**WORK ITEM**
Repeat the first line of the listing and each line after it, exactly, through the line containing "Settings are changed, step".

▶

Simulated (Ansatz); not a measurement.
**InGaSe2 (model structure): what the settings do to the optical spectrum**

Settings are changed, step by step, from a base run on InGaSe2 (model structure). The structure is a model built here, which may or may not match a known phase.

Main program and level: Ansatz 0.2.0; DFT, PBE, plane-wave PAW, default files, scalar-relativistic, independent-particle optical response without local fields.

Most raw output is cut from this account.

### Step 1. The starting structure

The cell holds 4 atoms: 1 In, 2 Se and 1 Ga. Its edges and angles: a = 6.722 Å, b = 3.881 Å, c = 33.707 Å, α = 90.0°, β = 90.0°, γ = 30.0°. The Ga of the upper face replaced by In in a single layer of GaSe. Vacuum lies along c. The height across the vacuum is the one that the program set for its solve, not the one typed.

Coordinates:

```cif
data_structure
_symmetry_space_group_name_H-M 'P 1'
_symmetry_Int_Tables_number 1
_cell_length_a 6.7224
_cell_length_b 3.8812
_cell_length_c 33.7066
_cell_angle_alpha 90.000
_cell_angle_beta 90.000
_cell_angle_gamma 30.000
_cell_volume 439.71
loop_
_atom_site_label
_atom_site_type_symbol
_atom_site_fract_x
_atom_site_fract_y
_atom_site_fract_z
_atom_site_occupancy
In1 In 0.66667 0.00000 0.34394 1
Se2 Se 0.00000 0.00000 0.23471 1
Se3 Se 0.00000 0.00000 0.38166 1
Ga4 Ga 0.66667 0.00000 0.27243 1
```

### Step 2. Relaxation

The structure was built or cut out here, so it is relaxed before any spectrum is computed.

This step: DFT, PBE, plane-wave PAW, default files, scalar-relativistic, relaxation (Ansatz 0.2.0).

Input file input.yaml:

◀

**EXERCISE RESULT**
Simulated (Ansatz); not a measurement.
**InGaSe2 (model structure): what the settings do to the optical spectrum**

Settings are changed, step by step, from a base run on InGaSe2 (model structure). The structure is a model built here, which may or may not match a known phase.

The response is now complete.